▸ **Activity**: Begin at the top of the listing below. Write each line out exactly, ending with the line that holds "for the stiffness.".

▸ **Available data**:
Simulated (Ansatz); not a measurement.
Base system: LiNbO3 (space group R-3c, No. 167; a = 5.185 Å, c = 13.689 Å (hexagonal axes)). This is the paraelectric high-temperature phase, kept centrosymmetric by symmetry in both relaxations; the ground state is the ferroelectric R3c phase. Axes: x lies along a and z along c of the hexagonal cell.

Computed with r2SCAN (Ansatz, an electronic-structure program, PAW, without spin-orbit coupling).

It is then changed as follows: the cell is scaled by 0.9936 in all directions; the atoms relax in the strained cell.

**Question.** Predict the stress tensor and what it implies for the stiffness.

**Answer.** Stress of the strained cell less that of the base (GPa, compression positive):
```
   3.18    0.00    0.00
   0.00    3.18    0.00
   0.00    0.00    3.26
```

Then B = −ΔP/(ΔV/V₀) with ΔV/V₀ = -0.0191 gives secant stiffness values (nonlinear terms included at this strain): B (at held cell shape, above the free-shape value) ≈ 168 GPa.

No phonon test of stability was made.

▸ **Answer box**:
Simulated (Ansatz); not a measurement.
Base system: LiNbO3 (space group R-3c, No. 167; a = 5.185 Å, c = 13.689 Å (hexagonal axes)). This is the paraelectric high-temperature phase, kept centrosymmetric by symmetry in both relaxations; the ground state is the ferroelectric R3c phase. Axes: x lies along a and z along c of the hexagonal cell.

Computed with r2SCAN (Ansatz, an electronic-structure program, PAW, without spin-orbit coupling).

It is then changed as follows: the cell is scaled by 0.9936 in all directions; the atoms relax in the strained cell.

**Question.** Predict the stress tensor and what it implies for the stiffness.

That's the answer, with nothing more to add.